ASSIGNED TASK:
Copy the lines of the entries exactly, from the opening one to the one holding "mesh | 8 × 8 × 8 |", and leave out everything after.

STUDY MATERIAL:
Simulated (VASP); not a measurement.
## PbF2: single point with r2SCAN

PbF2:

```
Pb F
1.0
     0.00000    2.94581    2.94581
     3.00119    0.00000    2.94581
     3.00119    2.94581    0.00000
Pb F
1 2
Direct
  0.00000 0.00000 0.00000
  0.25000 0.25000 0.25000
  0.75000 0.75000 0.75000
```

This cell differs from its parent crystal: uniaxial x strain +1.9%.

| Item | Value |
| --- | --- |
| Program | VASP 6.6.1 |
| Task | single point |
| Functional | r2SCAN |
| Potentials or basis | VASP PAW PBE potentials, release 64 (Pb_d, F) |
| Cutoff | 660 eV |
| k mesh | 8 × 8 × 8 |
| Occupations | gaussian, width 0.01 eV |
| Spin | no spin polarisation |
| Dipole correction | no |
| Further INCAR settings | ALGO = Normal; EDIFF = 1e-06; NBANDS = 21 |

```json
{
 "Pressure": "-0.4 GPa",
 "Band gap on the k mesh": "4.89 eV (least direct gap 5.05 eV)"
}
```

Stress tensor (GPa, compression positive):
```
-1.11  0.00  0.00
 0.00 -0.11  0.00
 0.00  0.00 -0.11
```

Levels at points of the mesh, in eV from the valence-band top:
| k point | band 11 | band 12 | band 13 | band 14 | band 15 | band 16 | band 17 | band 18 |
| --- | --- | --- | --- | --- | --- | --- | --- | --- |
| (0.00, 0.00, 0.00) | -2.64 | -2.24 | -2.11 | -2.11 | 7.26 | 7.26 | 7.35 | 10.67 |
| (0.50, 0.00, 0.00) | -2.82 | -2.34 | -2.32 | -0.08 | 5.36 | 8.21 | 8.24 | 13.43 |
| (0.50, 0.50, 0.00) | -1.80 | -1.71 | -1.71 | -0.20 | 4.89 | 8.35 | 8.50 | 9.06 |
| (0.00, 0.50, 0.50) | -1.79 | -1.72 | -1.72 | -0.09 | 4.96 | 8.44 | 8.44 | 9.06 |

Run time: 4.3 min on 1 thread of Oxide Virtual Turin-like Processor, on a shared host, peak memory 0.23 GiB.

ANSWER SPACE:
Simulated (VASP); not a measurement.
## PbF2: single point with r2SCAN

PbF2:

```
Pb F
1.0
     0.00000    2.94581    2.94581
     3.00119    0.00000    2.94581
     3.00119    2.94581    0.00000
Pb F
1 2
Direct
  0.00000 0.00000 0.00000
  0.25000 0.25000 0.25000
  0.75000 0.75000 0.75000
```

This cell differs from its parent crystal: uniaxial x strain +1.9%.

| Item | Value |
| --- | --- |
| Program | VASP 6.6.1 |
| Task | single point |
| Functional | r2SCAN |
| Potentials or basis | VASP PAW PBE potentials, release 64 (Pb_d, F) |
| Cutoff | 660 eV |
| k mesh | 8 × 8 × 8 |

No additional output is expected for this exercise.